GIVEN RECORDS:
┄┄┄┄┄┄┄┄┄┄
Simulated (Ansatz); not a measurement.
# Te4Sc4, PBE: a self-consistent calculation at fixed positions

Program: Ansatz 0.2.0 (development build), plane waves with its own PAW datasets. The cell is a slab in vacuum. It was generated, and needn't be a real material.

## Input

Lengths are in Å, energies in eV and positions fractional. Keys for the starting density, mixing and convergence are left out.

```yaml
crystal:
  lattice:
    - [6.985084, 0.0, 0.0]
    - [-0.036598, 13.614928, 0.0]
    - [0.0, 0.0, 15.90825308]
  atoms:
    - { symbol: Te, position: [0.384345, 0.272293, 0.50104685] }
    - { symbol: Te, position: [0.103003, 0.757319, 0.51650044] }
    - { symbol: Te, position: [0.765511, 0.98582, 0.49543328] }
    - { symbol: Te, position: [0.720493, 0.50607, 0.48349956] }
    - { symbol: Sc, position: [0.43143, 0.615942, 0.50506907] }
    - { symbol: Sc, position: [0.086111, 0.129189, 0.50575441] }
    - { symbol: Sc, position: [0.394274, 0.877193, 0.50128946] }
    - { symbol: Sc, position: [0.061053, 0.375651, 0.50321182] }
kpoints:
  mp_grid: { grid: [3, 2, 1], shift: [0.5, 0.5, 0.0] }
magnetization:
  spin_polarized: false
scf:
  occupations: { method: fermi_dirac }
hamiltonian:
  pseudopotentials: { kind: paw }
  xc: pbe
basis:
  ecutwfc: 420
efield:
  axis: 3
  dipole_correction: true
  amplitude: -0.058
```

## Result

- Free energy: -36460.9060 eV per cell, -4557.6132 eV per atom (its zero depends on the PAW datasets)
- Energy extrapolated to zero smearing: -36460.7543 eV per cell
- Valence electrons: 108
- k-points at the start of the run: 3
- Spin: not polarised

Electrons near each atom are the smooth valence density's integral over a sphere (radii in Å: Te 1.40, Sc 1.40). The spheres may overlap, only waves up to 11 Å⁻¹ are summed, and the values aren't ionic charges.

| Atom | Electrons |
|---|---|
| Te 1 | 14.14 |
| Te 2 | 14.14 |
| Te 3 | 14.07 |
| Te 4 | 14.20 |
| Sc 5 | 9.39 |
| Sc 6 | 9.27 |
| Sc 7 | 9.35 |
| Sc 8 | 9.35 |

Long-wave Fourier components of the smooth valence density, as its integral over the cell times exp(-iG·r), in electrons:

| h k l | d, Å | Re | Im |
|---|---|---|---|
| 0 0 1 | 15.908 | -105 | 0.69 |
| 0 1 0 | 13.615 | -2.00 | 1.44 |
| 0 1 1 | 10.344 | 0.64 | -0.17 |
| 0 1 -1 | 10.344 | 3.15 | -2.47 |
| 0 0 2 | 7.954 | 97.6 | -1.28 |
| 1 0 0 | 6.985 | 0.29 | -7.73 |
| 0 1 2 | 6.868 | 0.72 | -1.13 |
┄┄┄┄┄┄┄┄┄┄

ACTION ITEM: Within the data above, the lines from the one with "4 | 14.20 |" to the one with "97.6 | -1.28 |" must be repeated exactly; no other line belongs in the answer.

ANSWER BOX:
| Te 4 | 14.20 |
| Sc 5 | 9.39 |
| Sc 6 | 9.27 |
| Sc 7 | 9.35 |
| Sc 8 | 9.35 |

Long-wave Fourier components of the smooth valence density, as its integral over the cell times exp(-iG·r), in electrons:

| h k l | d, Å | Re | Im |
|---|---|---|---|
| 0 0 1 | 15.908 | -105 | 0.69 |
| 0 1 0 | 13.615 | -2.00 | 1.44 |
| 0 1 1 | 10.344 | 0.64 | -0.17 |
| 0 1 -1 | 10.344 | 3.15 | -2.47 |
| 0 0 2 | 7.954 | 97.6 | -1.28 |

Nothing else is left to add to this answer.